SOURCE MATERIAL ▸
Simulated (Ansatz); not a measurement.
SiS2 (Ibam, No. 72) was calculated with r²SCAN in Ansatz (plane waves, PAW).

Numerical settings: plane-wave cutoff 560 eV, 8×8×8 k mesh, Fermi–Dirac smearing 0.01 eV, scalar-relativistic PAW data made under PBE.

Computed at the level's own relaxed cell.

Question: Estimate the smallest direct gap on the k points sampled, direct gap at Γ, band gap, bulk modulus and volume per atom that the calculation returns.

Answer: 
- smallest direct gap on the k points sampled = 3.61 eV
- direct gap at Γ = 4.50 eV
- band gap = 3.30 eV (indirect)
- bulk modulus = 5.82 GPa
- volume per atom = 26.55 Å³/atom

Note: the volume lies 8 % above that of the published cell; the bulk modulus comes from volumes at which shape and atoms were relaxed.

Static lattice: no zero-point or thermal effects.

WORK TASK ▸ Copy all the records above precisely.

YOUR SOLUTION ▸
Simulated (Ansatz); not a measurement.
SiS2 (Ibam, No. 72) was calculated with r²SCAN in Ansatz (plane waves, PAW).

Numerical settings: plane-wave cutoff 560 eV, 8×8×8 k mesh, Fermi–Dirac smearing 0.01 eV, scalar-relativistic PAW data made under PBE.

Computed at the level's own relaxed cell.

Question: Estimate the smallest direct gap on the k points sampled, direct gap at Γ, band gap, bulk modulus and volume per atom that the calculation returns.

Answer: 
- smallest direct gap on the k points sampled = 3.61 eV
- direct gap at Γ = 4.50 eV
- band gap = 3.30 eV (indirect)
- bulk modulus = 5.82 GPa
- volume per atom = 26.55 Å³/atom

Note: the volume lies 8 % above that of the published cell; the bulk modulus comes from volumes at which shape and atoms were relaxed.

Static lattice: no zero-point or thermal effects.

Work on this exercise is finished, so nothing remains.